• _The data_:
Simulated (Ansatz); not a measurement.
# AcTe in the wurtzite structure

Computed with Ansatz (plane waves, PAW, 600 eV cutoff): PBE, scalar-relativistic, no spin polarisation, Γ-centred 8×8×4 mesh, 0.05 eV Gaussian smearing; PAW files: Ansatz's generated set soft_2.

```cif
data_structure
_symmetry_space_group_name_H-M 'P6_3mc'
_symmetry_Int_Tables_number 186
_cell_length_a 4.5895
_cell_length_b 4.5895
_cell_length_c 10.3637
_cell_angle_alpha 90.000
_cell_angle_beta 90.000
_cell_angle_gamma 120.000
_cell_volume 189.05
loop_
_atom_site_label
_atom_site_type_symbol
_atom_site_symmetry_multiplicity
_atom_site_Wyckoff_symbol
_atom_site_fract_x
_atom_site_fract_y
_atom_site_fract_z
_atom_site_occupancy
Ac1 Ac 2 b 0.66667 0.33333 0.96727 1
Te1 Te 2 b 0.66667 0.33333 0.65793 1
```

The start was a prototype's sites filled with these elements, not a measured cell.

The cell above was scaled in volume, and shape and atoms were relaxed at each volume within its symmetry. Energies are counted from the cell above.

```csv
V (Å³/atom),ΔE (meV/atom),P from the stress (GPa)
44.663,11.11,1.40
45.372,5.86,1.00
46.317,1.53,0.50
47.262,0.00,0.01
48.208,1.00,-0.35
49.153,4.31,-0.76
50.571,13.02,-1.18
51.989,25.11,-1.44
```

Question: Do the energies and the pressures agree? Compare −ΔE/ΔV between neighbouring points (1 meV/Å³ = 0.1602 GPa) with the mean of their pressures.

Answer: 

• _Required action_: The full set of entries should be transcribed exactly.

• _Task output_:
Simulated (Ansatz); not a measurement.
# AcTe in the wurtzite structure

Computed with Ansatz (plane waves, PAW, 600 eV cutoff): PBE, scalar-relativistic, no spin polarisation, Γ-centred 8×8×4 mesh, 0.05 eV Gaussian smearing; PAW files: Ansatz's generated set soft_2.

```cif
data_structure
_symmetry_space_group_name_H-M 'P6_3mc'
_symmetry_Int_Tables_number 186
_cell_length_a 4.5895
_cell_length_b 4.5895
_cell_length_c 10.3637
_cell_angle_alpha 90.000
_cell_angle_beta 90.000
_cell_angle_gamma 120.000
_cell_volume 189.05
loop_
_atom_site_label
_atom_site_type_symbol
_atom_site_symmetry_multiplicity
_atom_site_Wyckoff_symbol
_atom_site_fract_x
_atom_site_fract_y
_atom_site_fract_z
_atom_site_occupancy
Ac1 Ac 2 b 0.66667 0.33333 0.96727 1
Te1 Te 2 b 0.66667 0.33333 0.65793 1
```

The start was a prototype's sites filled with these elements, not a measured cell.

The cell above was scaled in volume, and shape and atoms were relaxed at each volume within its symmetry. Energies are counted from the cell above.

```csv
V (Å³/atom),ΔE (meV/atom),P from the stress (GPa)
44.663,11.11,1.40
45.372,5.86,1.00
46.317,1.53,0.50
47.262,0.00,0.01
48.208,1.00,-0.35
49.153,4.31,-0.76
50.571,13.02,-1.18
51.989,25.11,-1.44
```

Question: Do the energies and the pressures agree? Compare −ΔE/ΔV between neighbouring points (1 meV/Å³ = 0.1602 GPa) with the mean of their pressures.

Answer: 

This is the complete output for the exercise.